•••••

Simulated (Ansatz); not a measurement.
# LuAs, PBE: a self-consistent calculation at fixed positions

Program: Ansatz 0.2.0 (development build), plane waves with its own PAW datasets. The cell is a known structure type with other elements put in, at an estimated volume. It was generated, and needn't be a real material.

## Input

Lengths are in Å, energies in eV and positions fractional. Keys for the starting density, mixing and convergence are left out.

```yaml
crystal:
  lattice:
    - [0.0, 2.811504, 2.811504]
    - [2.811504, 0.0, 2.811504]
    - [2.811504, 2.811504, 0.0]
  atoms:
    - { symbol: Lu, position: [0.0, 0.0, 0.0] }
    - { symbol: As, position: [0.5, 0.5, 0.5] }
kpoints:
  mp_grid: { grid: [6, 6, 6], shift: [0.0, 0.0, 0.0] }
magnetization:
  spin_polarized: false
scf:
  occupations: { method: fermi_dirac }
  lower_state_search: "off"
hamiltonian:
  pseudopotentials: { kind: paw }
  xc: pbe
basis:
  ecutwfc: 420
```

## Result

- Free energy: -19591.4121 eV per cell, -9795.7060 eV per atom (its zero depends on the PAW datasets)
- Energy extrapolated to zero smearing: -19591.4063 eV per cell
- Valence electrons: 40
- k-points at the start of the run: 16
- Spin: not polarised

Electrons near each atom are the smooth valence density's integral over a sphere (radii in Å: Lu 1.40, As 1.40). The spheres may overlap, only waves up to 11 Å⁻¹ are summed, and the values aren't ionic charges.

•••••

# Work order
Set the entries down again exactly, beginning with their first line and ending with the line that contains "- Spin: not polarised"; omit all other lines.

# Reply
Simulated (Ansatz); not a measurement.
# LuAs, PBE: a self-consistent calculation at fixed positions

Program: Ansatz 0.2.0 (development build), plane waves with its own PAW datasets. The cell is a known structure type with other elements put in, at an estimated volume. It was generated, and needn't be a real material.

## Input

Lengths are in Å, energies in eV and positions fractional. Keys for the starting density, mixing and convergence are left out.

```yaml
crystal:
  lattice:
    - [0.0, 2.811504, 2.811504]
    - [2.811504, 0.0, 2.811504]
    - [2.811504, 2.811504, 0.0]
  atoms:
    - { symbol: Lu, position: [0.0, 0.0, 0.0] }
    - { symbol: As, position: [0.5, 0.5, 0.5] }
kpoints:
  mp_grid: { grid: [6, 6, 6], shift: [0.0, 0.0, 0.0] }
magnetization:
  spin_polarized: false
scf:
  occupations: { method: fermi_dirac }
  lower_state_search: "off"
hamiltonian:
  pseudopotentials: { kind: paw }
  xc: pbe
basis:
  ecutwfc: 420
```

## Result

- Free energy: -19591.4121 eV per cell, -9795.7060 eV per atom (its zero depends on the PAW datasets)
- Energy extrapolated to zero smearing: -19591.4063 eV per cell
- Valence electrons: 40
- k-points at the start of the run: 16
- Spin: not polarised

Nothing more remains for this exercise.